### Work instruction:
Reproduce every entry precisely as written.

┌────────

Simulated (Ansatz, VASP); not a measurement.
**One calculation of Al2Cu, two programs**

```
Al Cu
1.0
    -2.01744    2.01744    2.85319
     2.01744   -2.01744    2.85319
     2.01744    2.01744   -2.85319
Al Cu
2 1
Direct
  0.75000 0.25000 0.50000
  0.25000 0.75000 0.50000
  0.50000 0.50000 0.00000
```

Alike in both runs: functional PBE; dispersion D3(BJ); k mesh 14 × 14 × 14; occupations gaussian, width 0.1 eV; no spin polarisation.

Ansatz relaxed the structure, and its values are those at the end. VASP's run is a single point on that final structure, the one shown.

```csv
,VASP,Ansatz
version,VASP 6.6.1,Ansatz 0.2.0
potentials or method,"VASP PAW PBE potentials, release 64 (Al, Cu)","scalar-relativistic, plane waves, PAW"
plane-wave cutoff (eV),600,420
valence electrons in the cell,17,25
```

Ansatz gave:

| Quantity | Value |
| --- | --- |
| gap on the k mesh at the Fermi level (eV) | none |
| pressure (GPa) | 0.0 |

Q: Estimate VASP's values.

└────────

### Written answer:
Simulated (Ansatz, VASP); not a measurement.
**One calculation of Al2Cu, two programs**

```
Al Cu
1.0
    -2.01744    2.01744    2.85319
     2.01744   -2.01744    2.85319
     2.01744    2.01744   -2.85319
Al Cu
2 1
Direct
  0.75000 0.25000 0.50000
  0.25000 0.75000 0.50000
  0.50000 0.50000 0.00000
```

Alike in both runs: functional PBE; dispersion D3(BJ); k mesh 14 × 14 × 14; occupations gaussian, width 0.1 eV; no spin polarisation.

Ansatz relaxed the structure, and its values are those at the end. VASP's run is a single point on that final structure, the one shown.

```csv
,VASP,Ansatz
version,VASP 6.6.1,Ansatz 0.2.0
potentials or method,"VASP PAW PBE potentials, release 64 (Al, Cu)","scalar-relativistic, plane waves, PAW"
plane-wave cutoff (eV),600,420
valence electrons in the cell,17,25
```

Ansatz gave:

| Quantity | Value |
| --- | --- |
| gap on the k mesh at the Fermi level (eV) | none |
| pressure (GPa) | 0.0 |

Q: Estimate VASP's values.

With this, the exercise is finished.